Given data
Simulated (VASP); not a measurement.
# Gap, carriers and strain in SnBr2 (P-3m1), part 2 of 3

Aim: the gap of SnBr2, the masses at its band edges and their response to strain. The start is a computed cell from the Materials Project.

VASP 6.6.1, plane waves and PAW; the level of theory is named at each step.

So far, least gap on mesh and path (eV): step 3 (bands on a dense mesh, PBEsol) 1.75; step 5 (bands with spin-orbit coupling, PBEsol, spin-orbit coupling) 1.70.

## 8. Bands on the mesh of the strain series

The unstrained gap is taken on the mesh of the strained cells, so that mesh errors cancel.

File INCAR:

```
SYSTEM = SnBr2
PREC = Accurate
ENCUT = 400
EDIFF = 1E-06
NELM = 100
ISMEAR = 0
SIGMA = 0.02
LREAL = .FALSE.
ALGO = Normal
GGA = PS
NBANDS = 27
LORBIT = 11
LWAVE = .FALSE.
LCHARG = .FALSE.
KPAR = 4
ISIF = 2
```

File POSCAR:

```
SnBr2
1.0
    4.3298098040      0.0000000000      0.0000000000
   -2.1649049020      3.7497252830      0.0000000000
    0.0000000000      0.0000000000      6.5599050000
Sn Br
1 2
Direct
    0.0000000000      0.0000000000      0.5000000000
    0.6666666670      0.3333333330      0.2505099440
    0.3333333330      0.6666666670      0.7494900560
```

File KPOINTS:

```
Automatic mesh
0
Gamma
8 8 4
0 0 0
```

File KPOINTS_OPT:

Task item
Transcribe every line of the records exactly, please.

Result
Simulated (VASP); not a measurement.
# Gap, carriers and strain in SnBr2 (P-3m1), part 2 of 3

Aim: the gap of SnBr2, the masses at its band edges and their response to strain. The start is a computed cell from the Materials Project.

VASP 6.6.1, plane waves and PAW; the level of theory is named at each step.

So far, least gap on mesh and path (eV): step 3 (bands on a dense mesh, PBEsol) 1.75; step 5 (bands with spin-orbit coupling, PBEsol, spin-orbit coupling) 1.70.

## 8. Bands on the mesh of the strain series

The unstrained gap is taken on the mesh of the strained cells, so that mesh errors cancel.

File INCAR:

```
SYSTEM = SnBr2
PREC = Accurate
ENCUT = 400
EDIFF = 1E-06
NELM = 100
ISMEAR = 0
SIGMA = 0.02
LREAL = .FALSE.
ALGO = Normal
GGA = PS
NBANDS = 27
LORBIT = 11
LWAVE = .FALSE.
LCHARG = .FALSE.
KPAR = 4
ISIF = 2
```

File POSCAR:

```
SnBr2
1.0
    4.3298098040      0.0000000000      0.0000000000
   -2.1649049020      3.7497252830      0.0000000000
    0.0000000000      0.0000000000      6.5599050000
Sn Br
1 2
Direct
    0.0000000000      0.0000000000      0.5000000000
    0.6666666670      0.3333333330      0.2505099440
    0.3333333330      0.6666666670      0.7494900560
```

File KPOINTS:

```
Automatic mesh
0
Gamma
8 8 4
0 0 0
```

File KPOINTS_OPT:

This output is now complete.